Source information —
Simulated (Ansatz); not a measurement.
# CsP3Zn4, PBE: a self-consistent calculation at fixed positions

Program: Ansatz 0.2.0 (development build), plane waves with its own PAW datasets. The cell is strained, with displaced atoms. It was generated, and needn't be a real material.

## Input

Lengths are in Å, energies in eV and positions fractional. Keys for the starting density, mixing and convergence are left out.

Work item — Everything in the records should be written out again exactly.

Your response —
Simulated (Ansatz); not a measurement.
# CsP3Zn4, PBE: a self-consistent calculation at fixed positions

Program: Ansatz 0.2.0 (development build), plane waves with its own PAW datasets. The cell is strained, with displaced atoms. It was generated, and needn't be a real material.

## Input

Lengths are in Å, energies in eV and positions fractional. Keys for the starting density, mixing and convergence are left out.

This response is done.